Only certain lines below are wanted: those starting at the line containing "Coordinates optimised at" and ending at the line containing "Charge 0, spin multiplicity 2.", both included, each retyped exactly.

------ Exercise data ------
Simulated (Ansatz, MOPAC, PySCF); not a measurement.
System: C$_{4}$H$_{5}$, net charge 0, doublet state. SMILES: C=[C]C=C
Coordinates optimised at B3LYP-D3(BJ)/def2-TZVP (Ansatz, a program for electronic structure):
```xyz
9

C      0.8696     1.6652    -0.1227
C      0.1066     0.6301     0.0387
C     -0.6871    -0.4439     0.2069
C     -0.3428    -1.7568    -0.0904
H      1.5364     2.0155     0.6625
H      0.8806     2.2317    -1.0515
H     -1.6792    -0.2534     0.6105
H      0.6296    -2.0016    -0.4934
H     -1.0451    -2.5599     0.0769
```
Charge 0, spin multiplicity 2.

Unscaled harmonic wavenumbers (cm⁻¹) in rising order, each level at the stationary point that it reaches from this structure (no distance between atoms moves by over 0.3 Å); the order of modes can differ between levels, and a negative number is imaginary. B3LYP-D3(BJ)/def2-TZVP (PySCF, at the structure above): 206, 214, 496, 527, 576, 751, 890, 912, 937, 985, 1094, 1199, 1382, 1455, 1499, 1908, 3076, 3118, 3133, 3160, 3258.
------

## Written response
Coordinates optimised at B3LYP-D3(BJ)/def2-TZVP (Ansatz, a program for electronic structure):
```xyz
9

C      0.8696     1.6652    -0.1227
C      0.1066     0.6301     0.0387
C     -0.6871    -0.4439     0.2069
C     -0.3428    -1.7568    -0.0904
H      1.5364     2.0155     0.6625
H      0.8806     2.2317    -1.0515
H     -1.6792    -0.2534     0.6105
H      0.6296    -2.0016    -0.4934
H     -1.0451    -2.5599     0.0769
```
Charge 0, spin multiplicity 2.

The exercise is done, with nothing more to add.